**Action item:**
Below are the records; restate word for word the lines from the first through the one containing "Ansatz 0.2.0; G0W0", and only those.

Study material: Begin

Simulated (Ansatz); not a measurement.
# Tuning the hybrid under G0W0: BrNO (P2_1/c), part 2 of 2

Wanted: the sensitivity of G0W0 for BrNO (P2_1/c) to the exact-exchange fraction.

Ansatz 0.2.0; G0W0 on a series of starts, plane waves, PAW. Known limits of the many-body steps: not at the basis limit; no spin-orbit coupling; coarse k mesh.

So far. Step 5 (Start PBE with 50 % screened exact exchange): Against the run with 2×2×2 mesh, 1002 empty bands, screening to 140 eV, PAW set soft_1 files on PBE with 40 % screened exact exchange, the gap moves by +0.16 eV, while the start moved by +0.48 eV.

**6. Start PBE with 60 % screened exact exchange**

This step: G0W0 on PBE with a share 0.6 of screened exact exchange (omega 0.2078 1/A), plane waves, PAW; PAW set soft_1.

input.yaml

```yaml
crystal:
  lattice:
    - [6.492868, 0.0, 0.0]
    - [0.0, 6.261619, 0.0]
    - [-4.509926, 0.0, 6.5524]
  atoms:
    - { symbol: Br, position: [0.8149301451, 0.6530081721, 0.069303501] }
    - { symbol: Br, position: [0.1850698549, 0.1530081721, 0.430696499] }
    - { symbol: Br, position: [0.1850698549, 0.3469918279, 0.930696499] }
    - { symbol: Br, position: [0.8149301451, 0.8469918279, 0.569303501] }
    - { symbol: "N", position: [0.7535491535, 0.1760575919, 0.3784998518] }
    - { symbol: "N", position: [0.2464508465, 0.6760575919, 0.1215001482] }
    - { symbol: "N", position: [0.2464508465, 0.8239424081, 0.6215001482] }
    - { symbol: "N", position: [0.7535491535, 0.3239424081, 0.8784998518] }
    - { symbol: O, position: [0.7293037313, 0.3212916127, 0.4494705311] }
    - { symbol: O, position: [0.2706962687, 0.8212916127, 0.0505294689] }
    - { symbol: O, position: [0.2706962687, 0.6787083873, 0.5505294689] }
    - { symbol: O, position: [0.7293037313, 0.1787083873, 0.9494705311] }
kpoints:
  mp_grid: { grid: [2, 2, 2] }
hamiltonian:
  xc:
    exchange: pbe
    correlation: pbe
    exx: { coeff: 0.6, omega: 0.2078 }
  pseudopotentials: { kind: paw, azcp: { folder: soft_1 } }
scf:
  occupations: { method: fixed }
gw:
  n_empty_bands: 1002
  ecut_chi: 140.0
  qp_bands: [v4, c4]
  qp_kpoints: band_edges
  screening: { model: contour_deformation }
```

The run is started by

Study material: End

**Problem solution:**
Simulated (Ansatz); not a measurement.
# Tuning the hybrid under G0W0: BrNO (P2_1/c), part 2 of 2

Wanted: the sensitivity of G0W0 for BrNO (P2_1/c) to the exact-exchange fraction.

Ansatz 0.2.0; G0W0 on a series of starts, plane waves, PAW. Known limits of the many-body steps: not at the basis limit; no spin-orbit coupling; coarse k mesh.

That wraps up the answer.